Activity> Produce an exact copy of the data below.

Supplied entries>
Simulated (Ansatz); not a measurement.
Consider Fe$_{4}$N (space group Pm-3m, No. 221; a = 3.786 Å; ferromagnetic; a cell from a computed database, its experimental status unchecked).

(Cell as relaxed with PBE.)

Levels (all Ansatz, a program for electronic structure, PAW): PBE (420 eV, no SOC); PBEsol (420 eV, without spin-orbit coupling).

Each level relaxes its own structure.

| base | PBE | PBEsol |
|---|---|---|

Result>
Simulated (Ansatz); not a measurement.
Consider Fe$_{4}$N (space group Pm-3m, No. 221; a = 3.786 Å; ferromagnetic; a cell from a computed database, its experimental status unchecked).

(Cell as relaxed with PBE.)

Levels (all Ansatz, a program for electronic structure, PAW): PBE (420 eV, no SOC); PBEsol (420 eV, without spin-orbit coupling).

Each level relaxes its own structure.

| base | PBE | PBEsol |
|---|---|---|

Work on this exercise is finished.